Stored data:

↓

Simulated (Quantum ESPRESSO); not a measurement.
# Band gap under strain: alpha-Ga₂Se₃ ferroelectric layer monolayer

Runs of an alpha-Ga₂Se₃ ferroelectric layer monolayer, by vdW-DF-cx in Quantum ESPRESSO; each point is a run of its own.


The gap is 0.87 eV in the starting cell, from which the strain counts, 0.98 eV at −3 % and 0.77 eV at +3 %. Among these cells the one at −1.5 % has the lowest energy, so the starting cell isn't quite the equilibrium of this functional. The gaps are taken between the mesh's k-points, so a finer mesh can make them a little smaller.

↑

Assignment:
Repeat back the listing above exactly, including every line.

Task solution:
Simulated (Quantum ESPRESSO); not a measurement.
# Band gap under strain: alpha-Ga₂Se₃ ferroelectric layer monolayer

Runs of an alpha-Ga₂Se₃ ferroelectric layer monolayer, by vdW-DF-cx in Quantum ESPRESSO; each point is a run of its own.


The gap is 0.87 eV in the starting cell, from which the strain counts, 0.98 eV at −3 % and 0.77 eV at +3 %. Among these cells the one at −1.5 % has the lowest energy, so the starting cell isn't quite the equilibrium of this functional. The gaps are taken between the mesh's k-points, so a finer mesh can make them a little smaller.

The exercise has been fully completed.